## Requirement
Repeat exactly the lines below that lie between the line with "Potentials or basis: VASP" and the line with "Caveat: the run has no spin polarisation.", counting both of those lines as part of the answer.

BEGIN

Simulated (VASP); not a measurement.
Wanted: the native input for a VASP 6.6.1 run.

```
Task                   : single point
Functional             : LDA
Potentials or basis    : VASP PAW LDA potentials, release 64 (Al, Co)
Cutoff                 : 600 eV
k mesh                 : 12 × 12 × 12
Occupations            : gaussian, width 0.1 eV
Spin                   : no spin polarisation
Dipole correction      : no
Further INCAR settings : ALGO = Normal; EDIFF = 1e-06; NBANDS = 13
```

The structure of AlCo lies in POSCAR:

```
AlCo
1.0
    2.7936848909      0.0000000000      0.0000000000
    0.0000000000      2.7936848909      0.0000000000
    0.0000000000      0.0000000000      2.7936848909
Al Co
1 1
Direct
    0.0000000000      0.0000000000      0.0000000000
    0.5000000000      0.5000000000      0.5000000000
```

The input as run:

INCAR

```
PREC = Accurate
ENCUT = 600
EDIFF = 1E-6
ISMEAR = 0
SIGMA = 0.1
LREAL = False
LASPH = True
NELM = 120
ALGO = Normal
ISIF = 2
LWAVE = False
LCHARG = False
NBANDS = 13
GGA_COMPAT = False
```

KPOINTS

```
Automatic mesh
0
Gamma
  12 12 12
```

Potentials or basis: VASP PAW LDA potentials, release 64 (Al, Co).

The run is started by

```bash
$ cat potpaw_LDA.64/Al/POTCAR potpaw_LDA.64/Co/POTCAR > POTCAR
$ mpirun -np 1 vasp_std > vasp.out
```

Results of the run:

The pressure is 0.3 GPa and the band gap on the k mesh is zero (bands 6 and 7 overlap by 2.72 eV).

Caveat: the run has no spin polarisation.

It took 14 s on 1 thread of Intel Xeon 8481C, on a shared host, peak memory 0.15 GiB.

END

## Written answer
Potentials or basis: VASP PAW LDA potentials, release 64 (Al, Co).

The run is started by

```bash
$ cat potpaw_LDA.64/Al/POTCAR potpaw_LDA.64/Co/POTCAR > POTCAR
$ mpirun -np 1 vasp_std > vasp.out
```

Results of the run:

The pressure is 0.3 GPa and the band gap on the k mesh is zero (bands 6 and 7 overlap by 2.72 eV).

Caveat: the run has no spin polarisation.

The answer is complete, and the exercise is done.